--------------------------------------------------

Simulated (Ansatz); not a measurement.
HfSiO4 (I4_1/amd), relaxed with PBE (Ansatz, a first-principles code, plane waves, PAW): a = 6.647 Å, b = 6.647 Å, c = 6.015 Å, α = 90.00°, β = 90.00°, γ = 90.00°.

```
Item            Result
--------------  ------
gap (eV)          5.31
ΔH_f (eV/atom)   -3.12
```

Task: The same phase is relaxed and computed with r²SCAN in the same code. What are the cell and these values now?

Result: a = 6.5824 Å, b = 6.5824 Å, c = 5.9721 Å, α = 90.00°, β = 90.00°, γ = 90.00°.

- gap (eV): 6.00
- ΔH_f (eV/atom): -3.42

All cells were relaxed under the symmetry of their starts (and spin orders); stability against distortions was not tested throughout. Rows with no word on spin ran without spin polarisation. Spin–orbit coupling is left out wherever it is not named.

--------------------------------------------------

▸ **WORK REQUEST**: Output the records exactly.

▸ **REPLY**:
Simulated (Ansatz); not a measurement.
HfSiO4 (I4_1/amd), relaxed with PBE (Ansatz, a first-principles code, plane waves, PAW): a = 6.647 Å, b = 6.647 Å, c = 6.015 Å, α = 90.00°, β = 90.00°, γ = 90.00°.

```
Item            Result
--------------  ------
gap (eV)          5.31
ΔH_f (eV/atom)   -3.12
```

Task: The same phase is relaxed and computed with r²SCAN in the same code. What are the cell and these values now?

Result: a = 6.5824 Å, b = 6.5824 Å, c = 5.9721 Å, α = 90.00°, β = 90.00°, γ = 90.00°.

- gap (eV): 6.00
- ΔH_f (eV/atom): -3.42

All cells were relaxed under the symmetry of their starts (and spin orders); stability against distortions was not tested throughout. Rows with no word on spin ran without spin polarisation. Spin–orbit coupling is left out wherever it is not named.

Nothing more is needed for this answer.